- Opening Delimiter -

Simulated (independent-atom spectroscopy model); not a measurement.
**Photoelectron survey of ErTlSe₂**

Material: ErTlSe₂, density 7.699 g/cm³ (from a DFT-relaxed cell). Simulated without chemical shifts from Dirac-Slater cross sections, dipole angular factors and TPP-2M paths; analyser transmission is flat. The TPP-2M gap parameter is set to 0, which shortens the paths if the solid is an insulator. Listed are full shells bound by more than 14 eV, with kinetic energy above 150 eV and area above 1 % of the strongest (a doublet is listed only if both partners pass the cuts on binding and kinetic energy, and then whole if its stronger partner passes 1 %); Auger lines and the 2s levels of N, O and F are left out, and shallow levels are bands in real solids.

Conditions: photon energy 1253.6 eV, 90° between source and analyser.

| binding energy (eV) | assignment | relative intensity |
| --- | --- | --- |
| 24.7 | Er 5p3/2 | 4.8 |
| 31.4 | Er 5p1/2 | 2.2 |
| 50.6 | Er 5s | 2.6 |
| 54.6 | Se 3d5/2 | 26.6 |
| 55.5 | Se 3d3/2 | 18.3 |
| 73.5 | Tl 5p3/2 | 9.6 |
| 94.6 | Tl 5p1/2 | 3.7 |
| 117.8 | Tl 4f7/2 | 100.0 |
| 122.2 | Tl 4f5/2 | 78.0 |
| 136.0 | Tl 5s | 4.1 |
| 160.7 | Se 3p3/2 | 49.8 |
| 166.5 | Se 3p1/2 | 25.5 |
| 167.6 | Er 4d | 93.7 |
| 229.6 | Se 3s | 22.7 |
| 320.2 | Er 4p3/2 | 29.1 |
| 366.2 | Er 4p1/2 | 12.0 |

- Closing Delimiter -

# [ASSIGNMENT]
Would you return each line of the material above, unchanged, from the first one through the line where "Tl 5s | 4.1 |" appears?

# [TASK RESPONSE]
Simulated (independent-atom spectroscopy model); not a measurement.
**Photoelectron survey of ErTlSe₂**

Material: ErTlSe₂, density 7.699 g/cm³ (from a DFT-relaxed cell). Simulated without chemical shifts from Dirac-Slater cross sections, dipole angular factors and TPP-2M paths; analyser transmission is flat. The TPP-2M gap parameter is set to 0, which shortens the paths if the solid is an insulator. Listed are full shells bound by more than 14 eV, with kinetic energy above 150 eV and area above 1 % of the strongest (a doublet is listed only if both partners pass the cuts on binding and kinetic energy, and then whole if its stronger partner passes 1 %); Auger lines and the 2s levels of N, O and F are left out, and shallow levels are bands in real solids.

Conditions: photon energy 1253.6 eV, 90° between source and analyser.

| binding energy (eV) | assignment | relative intensity |
| --- | --- | --- |
| 24.7 | Er 5p3/2 | 4.8 |
| 31.4 | Er 5p1/2 | 2.2 |
| 50.6 | Er 5s | 2.6 |
| 54.6 | Se 3d5/2 | 26.6 |
| 55.5 | Se 3d3/2 | 18.3 |
| 73.5 | Tl 5p3/2 | 9.6 |
| 94.6 | Tl 5p1/2 | 3.7 |
| 117.8 | Tl 4f7/2 | 100.0 |
| 122.2 | Tl 4f5/2 | 78.0 |
| 136.0 | Tl 5s | 4.1 |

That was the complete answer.